BRIEF: Quote verbatim the span of lines that begins the listing below and closes with the line containing "How far do the".

##############################

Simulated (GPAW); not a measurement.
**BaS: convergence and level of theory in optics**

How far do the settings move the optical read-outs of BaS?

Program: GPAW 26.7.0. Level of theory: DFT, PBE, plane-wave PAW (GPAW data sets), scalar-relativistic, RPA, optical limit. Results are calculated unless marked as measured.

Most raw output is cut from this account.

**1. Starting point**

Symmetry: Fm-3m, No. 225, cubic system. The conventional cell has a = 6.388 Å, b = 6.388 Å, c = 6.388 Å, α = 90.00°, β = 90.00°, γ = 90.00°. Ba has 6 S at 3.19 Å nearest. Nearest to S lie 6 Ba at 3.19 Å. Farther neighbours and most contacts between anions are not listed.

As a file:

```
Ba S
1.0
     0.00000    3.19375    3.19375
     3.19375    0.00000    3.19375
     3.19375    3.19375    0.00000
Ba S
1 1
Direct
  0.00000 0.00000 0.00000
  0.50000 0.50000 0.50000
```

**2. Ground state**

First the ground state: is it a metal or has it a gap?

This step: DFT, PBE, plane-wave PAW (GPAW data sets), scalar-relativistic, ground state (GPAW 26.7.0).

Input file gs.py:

##############################

SOLUTION:
Simulated (GPAW); not a measurement.
**BaS: convergence and level of theory in optics**

How far do the settings move the optical read-outs of BaS?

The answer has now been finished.